Task item: Give every line of the listing word for word, beginning at the first and including the line with "Ideal gases, pure" as the last.

%%

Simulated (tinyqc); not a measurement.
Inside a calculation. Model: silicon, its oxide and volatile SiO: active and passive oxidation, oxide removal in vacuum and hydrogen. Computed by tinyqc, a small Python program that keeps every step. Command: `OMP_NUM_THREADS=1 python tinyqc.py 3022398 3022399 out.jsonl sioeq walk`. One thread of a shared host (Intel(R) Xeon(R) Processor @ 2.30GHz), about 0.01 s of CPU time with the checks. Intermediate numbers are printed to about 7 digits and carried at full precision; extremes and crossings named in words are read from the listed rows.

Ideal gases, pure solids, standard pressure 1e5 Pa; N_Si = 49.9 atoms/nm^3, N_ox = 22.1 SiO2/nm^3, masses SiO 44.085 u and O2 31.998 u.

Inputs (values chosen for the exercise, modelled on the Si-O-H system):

%%

Task solution:
Simulated (tinyqc); not a measurement.
Inside a calculation. Model: silicon, its oxide and volatile SiO: active and passive oxidation, oxide removal in vacuum and hydrogen. Computed by tinyqc, a small Python program that keeps every step. Command: `OMP_NUM_THREADS=1 python tinyqc.py 3022398 3022399 out.jsonl sioeq walk`. One thread of a shared host (Intel(R) Xeon(R) Processor @ 2.30GHz), about 0.01 s of CPU time with the checks. Intermediate numbers are printed to about 7 digits and carried at full precision; extremes and crossings named in words are read from the listed rows.

Ideal gases, pure solids, standard pressure 1e5 Pa; N_Si = 49.9 atoms/nm^3, N_ox = 22.1 SiO2/nm^3, masses SiO 44.085 u and O2 31.998 u.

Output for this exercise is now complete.